=== Provided material ===
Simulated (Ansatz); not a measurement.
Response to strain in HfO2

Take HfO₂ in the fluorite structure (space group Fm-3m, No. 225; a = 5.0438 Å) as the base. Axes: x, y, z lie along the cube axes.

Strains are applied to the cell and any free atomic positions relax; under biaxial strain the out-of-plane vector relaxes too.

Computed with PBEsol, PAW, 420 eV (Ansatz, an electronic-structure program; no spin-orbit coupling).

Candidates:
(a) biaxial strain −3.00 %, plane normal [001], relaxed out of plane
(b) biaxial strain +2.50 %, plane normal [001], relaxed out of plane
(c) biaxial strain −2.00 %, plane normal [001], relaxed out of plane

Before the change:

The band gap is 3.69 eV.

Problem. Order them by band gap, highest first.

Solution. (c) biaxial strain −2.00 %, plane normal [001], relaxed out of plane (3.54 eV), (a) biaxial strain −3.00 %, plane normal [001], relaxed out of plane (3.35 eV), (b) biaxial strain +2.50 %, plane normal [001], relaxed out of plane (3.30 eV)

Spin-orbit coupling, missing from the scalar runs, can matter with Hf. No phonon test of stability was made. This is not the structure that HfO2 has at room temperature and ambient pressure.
===

> **Work request**
Reproduce exactly, please, only the lines from the start of the data above to the line that contains "Strains are applied", with both ends kept.

> **Task answer**
Simulated (Ansatz); not a measurement.
Response to strain in HfO2

Take HfO₂ in the fluorite structure (space group Fm-3m, No. 225; a = 5.0438 Å) as the base. Axes: x, y, z lie along the cube axes.

Strains are applied to the cell and any free atomic positions relax; under biaxial strain the out-of-plane vector relaxes too.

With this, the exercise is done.